★ ★ ★ ★ ★
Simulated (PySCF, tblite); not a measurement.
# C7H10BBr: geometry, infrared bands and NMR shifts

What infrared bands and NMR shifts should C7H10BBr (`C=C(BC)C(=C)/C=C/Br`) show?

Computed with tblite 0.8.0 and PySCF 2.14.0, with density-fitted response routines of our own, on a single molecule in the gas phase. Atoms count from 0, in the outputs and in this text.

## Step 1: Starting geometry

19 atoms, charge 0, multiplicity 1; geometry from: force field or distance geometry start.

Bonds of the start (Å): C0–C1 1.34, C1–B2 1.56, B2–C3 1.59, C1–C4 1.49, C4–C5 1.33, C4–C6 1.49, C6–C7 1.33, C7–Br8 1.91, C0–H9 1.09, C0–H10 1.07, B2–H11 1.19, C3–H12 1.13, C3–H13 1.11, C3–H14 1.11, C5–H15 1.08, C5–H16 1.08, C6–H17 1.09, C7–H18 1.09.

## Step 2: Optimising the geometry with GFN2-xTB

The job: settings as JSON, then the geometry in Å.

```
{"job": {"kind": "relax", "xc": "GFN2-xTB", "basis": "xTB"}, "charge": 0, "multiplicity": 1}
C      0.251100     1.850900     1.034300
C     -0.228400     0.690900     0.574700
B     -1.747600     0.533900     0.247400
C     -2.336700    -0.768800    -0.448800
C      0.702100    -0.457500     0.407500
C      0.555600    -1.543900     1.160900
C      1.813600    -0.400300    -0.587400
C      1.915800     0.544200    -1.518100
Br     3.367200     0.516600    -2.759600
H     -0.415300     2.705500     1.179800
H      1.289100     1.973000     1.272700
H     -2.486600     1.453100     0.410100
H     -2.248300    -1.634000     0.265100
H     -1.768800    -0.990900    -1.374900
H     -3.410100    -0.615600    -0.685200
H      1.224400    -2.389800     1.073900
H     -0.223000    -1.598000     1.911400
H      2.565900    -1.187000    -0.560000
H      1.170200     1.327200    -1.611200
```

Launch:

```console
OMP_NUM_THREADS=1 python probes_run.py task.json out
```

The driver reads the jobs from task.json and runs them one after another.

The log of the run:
★ ★ ★ ★ ★

**WORK ORDER:**
The reply should hold only the lines of the listing above starting at the line containing "# C7H10BBr: geometry, infrared" and ending at the line containing "## Step 1: Starting geometry", exactly as written.

**EXERCISE RESULT:**
# C7H10BBr: geometry, infrared bands and NMR shifts

What infrared bands and NMR shifts should C7H10BBr (`C=C(BC)C(=C)/C=C/Br`) show?

Computed with tblite 0.8.0 and PySCF 2.14.0, with density-fitted response routines of our own, on a single molecule in the gas phase. Atoms count from 0, in the outputs and in this text.

## Step 1: Starting geometry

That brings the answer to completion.